====== Data under study

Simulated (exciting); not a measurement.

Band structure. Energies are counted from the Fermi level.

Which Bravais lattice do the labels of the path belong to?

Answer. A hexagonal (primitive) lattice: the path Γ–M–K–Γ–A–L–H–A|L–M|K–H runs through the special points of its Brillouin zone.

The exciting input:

============

-- Work item --
Up to and including the line with "Answer. A hexagonal", output each line of the entries above exactly, starting from the first.

-- Exercise response --
Simulated (exciting); not a measurement.

Band structure. Energies are counted from the Fermi level.

Which Bravais lattice do the labels of the path belong to?

Answer. A hexagonal (primitive) lattice: the path Γ–M–K–Γ–A–L–H–A|L–M|K–H runs through the special points of its Brillouin zone.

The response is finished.